§ **WORK ITEM**: Please retype the entries below exactly as they are written.

═══

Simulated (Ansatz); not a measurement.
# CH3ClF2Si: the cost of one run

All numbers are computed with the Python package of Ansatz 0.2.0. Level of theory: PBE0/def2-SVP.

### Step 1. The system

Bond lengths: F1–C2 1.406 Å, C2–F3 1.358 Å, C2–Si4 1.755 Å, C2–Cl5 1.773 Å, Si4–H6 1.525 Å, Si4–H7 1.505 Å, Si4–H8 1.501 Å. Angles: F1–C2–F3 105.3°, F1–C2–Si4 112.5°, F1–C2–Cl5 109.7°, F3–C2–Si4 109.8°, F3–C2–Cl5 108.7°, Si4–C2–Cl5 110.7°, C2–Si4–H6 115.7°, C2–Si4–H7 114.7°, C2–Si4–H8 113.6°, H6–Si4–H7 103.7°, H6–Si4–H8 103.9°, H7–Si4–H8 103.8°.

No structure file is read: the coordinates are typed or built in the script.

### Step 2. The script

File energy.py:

═══

§ **EXERCISE RESULT**:
Simulated (Ansatz); not a measurement.
# CH3ClF2Si: the cost of one run

All numbers are computed with the Python package of Ansatz 0.2.0. Level of theory: PBE0/def2-SVP.

### Step 1. The system

Bond lengths: F1–C2 1.406 Å, C2–F3 1.358 Å, C2–Si4 1.755 Å, C2–Cl5 1.773 Å, Si4–H6 1.525 Å, Si4–H7 1.505 Å, Si4–H8 1.501 Å. Angles: F1–C2–F3 105.3°, F1–C2–Si4 112.5°, F1–C2–Cl5 109.7°, F3–C2–Si4 109.8°, F3–C2–Cl5 108.7°, Si4–C2–Cl5 110.7°, C2–Si4–H6 115.7°, C2–Si4–H7 114.7°, C2–Si4–H8 113.6°, H6–Si4–H7 103.7°, H6–Si4–H8 103.9°, H7–Si4–H8 103.8°.

No structure file is read: the coordinates are typed or built in the script.

### Step 2. The script

File energy.py:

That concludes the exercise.